■ ■ ■ ■

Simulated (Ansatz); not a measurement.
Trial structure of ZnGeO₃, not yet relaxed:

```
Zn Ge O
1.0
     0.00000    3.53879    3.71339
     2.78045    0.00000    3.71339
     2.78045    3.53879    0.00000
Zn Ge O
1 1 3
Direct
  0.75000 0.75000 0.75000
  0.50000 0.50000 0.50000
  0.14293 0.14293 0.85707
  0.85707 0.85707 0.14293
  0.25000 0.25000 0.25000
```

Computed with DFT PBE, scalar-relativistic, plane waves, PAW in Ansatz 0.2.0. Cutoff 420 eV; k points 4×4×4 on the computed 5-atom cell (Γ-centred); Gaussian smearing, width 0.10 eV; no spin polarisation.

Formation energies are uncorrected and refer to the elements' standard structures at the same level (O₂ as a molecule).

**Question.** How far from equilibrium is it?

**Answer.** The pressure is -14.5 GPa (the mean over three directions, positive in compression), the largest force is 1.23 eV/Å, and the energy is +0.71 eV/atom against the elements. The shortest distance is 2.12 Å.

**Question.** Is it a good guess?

■ ■ ■ ■

• [Assignment] In the listing above, transcribe exactly everything from the line containing "Computed with DFT" down to the line containing "distance is 2.12 Å.", including both and nothing more.

• [Exercise output]
Computed with DFT PBE, scalar-relativistic, plane waves, PAW in Ansatz 0.2.0. Cutoff 420 eV; k points 4×4×4 on the computed 5-atom cell (Γ-centred); Gaussian smearing, width 0.10 eV; no spin polarisation.

Formation energies are uncorrected and refer to the elements' standard structures at the same level (O₂ as a molecule).

**Question.** How far from equilibrium is it?

**Answer.** The pressure is -14.5 GPa (the mean over three directions, positive in compression), the largest force is 1.23 eV/Å, and the energy is +0.71 eV/atom against the elements. The shortest distance is 2.12 Å.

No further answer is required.